=-=-=-=-=

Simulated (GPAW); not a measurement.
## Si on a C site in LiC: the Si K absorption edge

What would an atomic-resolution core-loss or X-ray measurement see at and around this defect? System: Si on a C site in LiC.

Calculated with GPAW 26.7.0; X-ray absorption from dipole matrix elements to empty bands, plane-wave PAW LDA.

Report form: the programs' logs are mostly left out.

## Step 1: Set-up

=-=-=-=-=

*Action item*: Reproduce the entries above exactly.

*Answer section*:
Simulated (GPAW); not a measurement.
## Si on a C site in LiC: the Si K absorption edge

What would an atomic-resolution core-loss or X-ray measurement see at and around this defect? System: Si on a C site in LiC.

Calculated with GPAW 26.7.0; X-ray absorption from dipole matrix elements to empty bands, plane-wave PAW LDA.

Report form: the programs' logs are mostly left out.

## Step 1: Set-up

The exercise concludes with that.